· · · · ·
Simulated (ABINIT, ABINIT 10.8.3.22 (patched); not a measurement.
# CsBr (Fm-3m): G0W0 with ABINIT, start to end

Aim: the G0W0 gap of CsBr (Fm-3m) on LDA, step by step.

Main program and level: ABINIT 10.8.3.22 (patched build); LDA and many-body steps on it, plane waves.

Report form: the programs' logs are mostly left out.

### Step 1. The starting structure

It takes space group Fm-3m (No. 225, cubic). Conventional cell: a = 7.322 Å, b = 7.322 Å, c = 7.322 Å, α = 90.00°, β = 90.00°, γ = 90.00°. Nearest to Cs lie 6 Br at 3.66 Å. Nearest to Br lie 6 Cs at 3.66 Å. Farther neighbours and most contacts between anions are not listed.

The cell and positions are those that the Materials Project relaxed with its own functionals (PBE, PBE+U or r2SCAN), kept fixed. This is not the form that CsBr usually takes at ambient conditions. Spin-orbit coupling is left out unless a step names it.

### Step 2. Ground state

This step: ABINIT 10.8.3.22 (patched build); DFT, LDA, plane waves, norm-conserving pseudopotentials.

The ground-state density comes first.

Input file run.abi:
· · · · ·

### Brief
Send back every record, precisely as written.

### Exercise result
Simulated (ABINIT, ABINIT 10.8.3.22 (patched); not a measurement.
# CsBr (Fm-3m): G0W0 with ABINIT, start to end

Aim: the G0W0 gap of CsBr (Fm-3m) on LDA, step by step.

Main program and level: ABINIT 10.8.3.22 (patched build); LDA and many-body steps on it, plane waves.

Report form: the programs' logs are mostly left out.

### Step 1. The starting structure

It takes space group Fm-3m (No. 225, cubic). Conventional cell: a = 7.322 Å, b = 7.322 Å, c = 7.322 Å, α = 90.00°, β = 90.00°, γ = 90.00°. Nearest to Cs lie 6 Br at 3.66 Å. Nearest to Br lie 6 Cs at 3.66 Å. Farther neighbours and most contacts between anions are not listed.

The cell and positions are those that the Materials Project relaxed with its own functionals (PBE, PBE+U or r2SCAN), kept fixed. This is not the form that CsBr usually takes at ambient conditions. Spin-orbit coupling is left out unless a step names it.

### Step 2. Ground state

This step: ABINIT 10.8.3.22 (patched build); DFT, LDA, plane waves, norm-conserving pseudopotentials.

The ground-state density comes first.

Input file run.abi:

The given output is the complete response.